— DATA EXTRACT —
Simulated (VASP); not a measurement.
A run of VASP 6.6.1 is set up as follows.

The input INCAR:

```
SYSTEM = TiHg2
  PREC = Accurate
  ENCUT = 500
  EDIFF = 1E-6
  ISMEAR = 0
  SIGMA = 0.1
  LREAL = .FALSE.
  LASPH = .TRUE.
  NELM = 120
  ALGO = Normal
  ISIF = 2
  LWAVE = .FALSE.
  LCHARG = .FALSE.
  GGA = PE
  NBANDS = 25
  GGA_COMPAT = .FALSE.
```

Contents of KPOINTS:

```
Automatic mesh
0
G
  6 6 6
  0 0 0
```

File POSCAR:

— BRIEF —
All of the entries are to be transcribed exactly.

— EXERCISE RESPONSE —
Simulated (VASP); not a measurement.
A run of VASP 6.6.1 is set up as follows.

The input INCAR:

```
SYSTEM = TiHg2
  PREC = Accurate
  ENCUT = 500
  EDIFF = 1E-6
  ISMEAR = 0
  SIGMA = 0.1
  LREAL = .FALSE.
  LASPH = .TRUE.
  NELM = 120
  ALGO = Normal
  ISIF = 2
  LWAVE = .FALSE.
  LCHARG = .FALSE.
  GGA = PE
  NBANDS = 25
  GGA_COMPAT = .FALSE.
```

Contents of KPOINTS:

```
Automatic mesh
0
G
  6 6 6
  0 0 0
```

File POSCAR:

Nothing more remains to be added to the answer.